•••

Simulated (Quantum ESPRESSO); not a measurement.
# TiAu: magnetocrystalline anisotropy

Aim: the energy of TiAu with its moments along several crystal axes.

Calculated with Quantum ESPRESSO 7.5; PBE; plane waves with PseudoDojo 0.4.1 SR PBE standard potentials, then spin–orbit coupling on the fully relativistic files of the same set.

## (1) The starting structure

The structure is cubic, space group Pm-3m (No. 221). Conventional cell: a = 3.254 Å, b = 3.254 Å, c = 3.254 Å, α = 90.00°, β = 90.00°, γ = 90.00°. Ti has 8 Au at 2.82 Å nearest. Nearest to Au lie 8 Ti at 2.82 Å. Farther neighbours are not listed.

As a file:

•••

• _ACTIVITY_
Please transcribe all of the records, keeping every line exactly as it is.

• _TASK SOLUTION_
Simulated (Quantum ESPRESSO); not a measurement.
# TiAu: magnetocrystalline anisotropy

Aim: the energy of TiAu with its moments along several crystal axes.

Calculated with Quantum ESPRESSO 7.5; PBE; plane waves with PseudoDojo 0.4.1 SR PBE standard potentials, then spin–orbit coupling on the fully relativistic files of the same set.

## (1) The starting structure

The structure is cubic, space group Pm-3m (No. 221). Conventional cell: a = 3.254 Å, b = 3.254 Å, c = 3.254 Å, α = 90.00°, β = 90.00°, γ = 90.00°. Ti has 8 Au at 2.82 Å nearest. Nearest to Au lie 8 Ti at 2.82 Å. Farther neighbours are not listed.

As a file:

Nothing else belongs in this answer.